··········
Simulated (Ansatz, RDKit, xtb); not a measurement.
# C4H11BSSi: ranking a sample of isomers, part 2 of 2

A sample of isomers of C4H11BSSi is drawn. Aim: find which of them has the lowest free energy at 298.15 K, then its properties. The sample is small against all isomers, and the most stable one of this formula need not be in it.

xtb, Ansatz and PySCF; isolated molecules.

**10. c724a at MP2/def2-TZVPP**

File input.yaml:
··········

## Work order
Return an exact copy of the listing above, complete in every line.

## Response box
Simulated (Ansatz, RDKit, xtb); not a measurement.
# C4H11BSSi: ranking a sample of isomers, part 2 of 2

A sample of isomers of C4H11BSSi is drawn. Aim: find which of them has the lowest free energy at 298.15 K, then its properties. The sample is small against all isomers, and the most stable one of this formula need not be in it.

xtb, Ansatz and PySCF; isolated molecules.

**10. c724a at MP2/def2-TZVPP**

File input.yaml:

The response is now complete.